Work task. Retype all of the entries precisely.

Data to examine.
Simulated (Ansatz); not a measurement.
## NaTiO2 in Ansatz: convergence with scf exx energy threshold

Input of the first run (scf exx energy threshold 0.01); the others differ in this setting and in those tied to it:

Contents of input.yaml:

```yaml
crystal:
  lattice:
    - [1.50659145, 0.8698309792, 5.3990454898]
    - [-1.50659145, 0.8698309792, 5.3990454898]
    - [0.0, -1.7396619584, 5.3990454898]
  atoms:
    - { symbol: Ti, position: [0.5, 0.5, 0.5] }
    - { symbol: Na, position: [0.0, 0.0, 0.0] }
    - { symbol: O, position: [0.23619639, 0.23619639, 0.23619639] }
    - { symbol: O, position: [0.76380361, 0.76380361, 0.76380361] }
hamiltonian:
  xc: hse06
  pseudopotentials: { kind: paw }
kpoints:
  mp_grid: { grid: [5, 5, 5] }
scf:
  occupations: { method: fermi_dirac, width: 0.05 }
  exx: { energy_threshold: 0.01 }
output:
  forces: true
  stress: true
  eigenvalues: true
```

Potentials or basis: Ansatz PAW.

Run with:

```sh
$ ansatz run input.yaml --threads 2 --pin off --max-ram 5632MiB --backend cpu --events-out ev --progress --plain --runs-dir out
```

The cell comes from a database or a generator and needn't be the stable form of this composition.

Exercise solution.
Simulated (Ansatz); not a measurement.
## NaTiO2 in Ansatz: convergence with scf exx energy threshold

Input of the first run (scf exx energy threshold 0.01); the others differ in this setting and in those tied to it:

Contents of input.yaml:

```yaml
crystal:
  lattice:
    - [1.50659145, 0.8698309792, 5.3990454898]
    - [-1.50659145, 0.8698309792, 5.3990454898]
    - [0.0, -1.7396619584, 5.3990454898]
  atoms:
    - { symbol: Ti, position: [0.5, 0.5, 0.5] }
    - { symbol: Na, position: [0.0, 0.0, 0.0] }
    - { symbol: O, position: [0.23619639, 0.23619639, 0.23619639] }
    - { symbol: O, position: [0.76380361, 0.76380361, 0.76380361] }
hamiltonian:
  xc: hse06
  pseudopotentials: { kind: paw }
kpoints:
  mp_grid: { grid: [5, 5, 5] }
scf:
  occupations: { method: fermi_dirac, width: 0.05 }
  exx: { energy_threshold: 0.01 }
output:
  forces: true
  stress: true
  eigenvalues: true
```

Potentials or basis: Ansatz PAW.

Run with:

```sh
$ ansatz run input.yaml --threads 2 --pin off --max-ram 5632MiB --backend cpu --events-out ev --progress --plain --runs-dir out
```

The cell comes from a database or a generator and needn't be the stable form of this composition.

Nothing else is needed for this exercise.